WORK TASK:
Retype exactly the lines that run from the start of the data to the line holding "Solution. Zero (an", including both, and only those.

───

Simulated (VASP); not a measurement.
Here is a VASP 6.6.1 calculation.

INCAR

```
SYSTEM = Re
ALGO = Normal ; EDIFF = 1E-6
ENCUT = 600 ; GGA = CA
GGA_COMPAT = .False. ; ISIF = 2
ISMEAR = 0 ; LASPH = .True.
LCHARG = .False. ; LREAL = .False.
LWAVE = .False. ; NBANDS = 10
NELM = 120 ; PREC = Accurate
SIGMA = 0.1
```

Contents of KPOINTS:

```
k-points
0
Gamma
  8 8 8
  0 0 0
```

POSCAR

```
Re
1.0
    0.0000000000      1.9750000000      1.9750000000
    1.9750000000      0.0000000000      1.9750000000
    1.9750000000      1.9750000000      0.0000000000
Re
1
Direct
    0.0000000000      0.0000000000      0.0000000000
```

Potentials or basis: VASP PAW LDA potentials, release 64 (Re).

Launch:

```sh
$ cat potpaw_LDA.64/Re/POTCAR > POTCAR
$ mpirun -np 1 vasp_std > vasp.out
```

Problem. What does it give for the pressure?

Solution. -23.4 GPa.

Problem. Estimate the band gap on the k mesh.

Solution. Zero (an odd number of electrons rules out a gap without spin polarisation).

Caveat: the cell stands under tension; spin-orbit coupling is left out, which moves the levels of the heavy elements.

───

ANSWER BOX:
Simulated (VASP); not a measurement.
Here is a VASP 6.6.1 calculation.

INCAR

```
SYSTEM = Re
ALGO = Normal ; EDIFF = 1E-6
ENCUT = 600 ; GGA = CA
GGA_COMPAT = .False. ; ISIF = 2
ISMEAR = 0 ; LASPH = .True.
LCHARG = .False. ; LREAL = .False.
LWAVE = .False. ; NBANDS = 10
NELM = 120 ; PREC = Accurate
SIGMA = 0.1
```

Contents of KPOINTS:

```
k-points
0
Gamma
  8 8 8
  0 0 0
```

POSCAR

```
Re
1.0
    0.0000000000      1.9750000000      1.9750000000
    1.9750000000      0.0000000000      1.9750000000
    1.9750000000      1.9750000000      0.0000000000
Re
1
Direct
    0.0000000000      0.0000000000      0.0000000000
```

Potentials or basis: VASP PAW LDA potentials, release 64 (Re).

Launch:

```sh
$ cat potpaw_LDA.64/Re/POTCAR > POTCAR
$ mpirun -np 1 vasp_std > vasp.out
```

Problem. What does it give for the pressure?

Solution. -23.4 GPa.

Problem. Estimate the band gap on the k mesh.

Solution. Zero (an odd number of electrons rules out a gap without spin polarisation).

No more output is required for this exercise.